- _Work request_:
The entries below contain a line with "## WO3 under a change: pressure 3 GPa" and a line with "The density increases". Retype exactly everything from the first down to the second, both included, and nothing else.

- _Stored data_:
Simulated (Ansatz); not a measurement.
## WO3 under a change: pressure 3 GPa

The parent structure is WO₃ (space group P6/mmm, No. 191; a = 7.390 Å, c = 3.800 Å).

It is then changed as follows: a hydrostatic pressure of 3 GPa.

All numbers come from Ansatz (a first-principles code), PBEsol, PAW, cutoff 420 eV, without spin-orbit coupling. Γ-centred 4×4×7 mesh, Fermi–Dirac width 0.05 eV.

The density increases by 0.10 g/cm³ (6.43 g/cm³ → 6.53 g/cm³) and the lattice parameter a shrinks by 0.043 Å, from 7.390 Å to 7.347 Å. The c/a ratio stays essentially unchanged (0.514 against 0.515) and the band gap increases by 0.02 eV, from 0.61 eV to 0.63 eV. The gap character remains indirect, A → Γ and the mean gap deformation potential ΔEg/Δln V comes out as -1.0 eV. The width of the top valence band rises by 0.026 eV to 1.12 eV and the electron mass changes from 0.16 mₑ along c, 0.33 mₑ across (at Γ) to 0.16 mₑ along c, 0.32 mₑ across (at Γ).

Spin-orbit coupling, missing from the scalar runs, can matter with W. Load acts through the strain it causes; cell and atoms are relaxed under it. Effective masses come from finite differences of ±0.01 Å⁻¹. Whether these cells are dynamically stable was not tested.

- _Exercise answer_:
## WO3 under a change: pressure 3 GPa

The parent structure is WO₃ (space group P6/mmm, No. 191; a = 7.390 Å, c = 3.800 Å).

It is then changed as follows: a hydrostatic pressure of 3 GPa.

All numbers come from Ansatz (a first-principles code), PBEsol, PAW, cutoff 420 eV, without spin-orbit coupling. Γ-centred 4×4×7 mesh, Fermi–Dirac width 0.05 eV.

The density increases by 0.10 g/cm³ (6.43 g/cm³ → 6.53 g/cm³) and the lattice parameter a shrinks by 0.043 Å, from 7.390 Å to 7.347 Å. The c/a ratio stays essentially unchanged (0.514 against 0.515) and the band gap increases by 0.02 eV, from 0.61 eV to 0.63 eV. The gap character remains indirect, A → Γ and the mean gap deformation potential ΔEg/Δln V comes out as -1.0 eV. The width of the top valence band rises by 0.026 eV to 1.12 eV and the electron mass changes from 0.16 mₑ along c, 0.33 mₑ across (at Γ) to 0.16 mₑ along c, 0.32 mₑ across (at Γ).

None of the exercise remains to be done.